WORK REQUEST
Only one stretch of the records below should be repeated. It starts with the line containing "The computed numbers" and goes on through the line containing "A model structure", exactly as written.

GIVEN RECORDS
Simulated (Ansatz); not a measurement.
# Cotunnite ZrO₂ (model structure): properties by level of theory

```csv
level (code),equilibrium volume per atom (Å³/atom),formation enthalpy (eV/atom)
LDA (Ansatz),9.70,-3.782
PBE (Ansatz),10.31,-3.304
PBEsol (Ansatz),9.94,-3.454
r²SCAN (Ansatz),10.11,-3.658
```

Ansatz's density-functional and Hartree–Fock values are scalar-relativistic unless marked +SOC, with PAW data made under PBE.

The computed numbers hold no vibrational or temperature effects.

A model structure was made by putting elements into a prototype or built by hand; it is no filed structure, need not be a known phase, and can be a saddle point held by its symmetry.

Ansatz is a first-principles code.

REPLY
The computed numbers hold no vibrational or temperature effects.

A model structure was made by putting elements into a prototype or built by hand; it is no filed structure, need not be a known phase, and can be a saddle point held by its symmetry.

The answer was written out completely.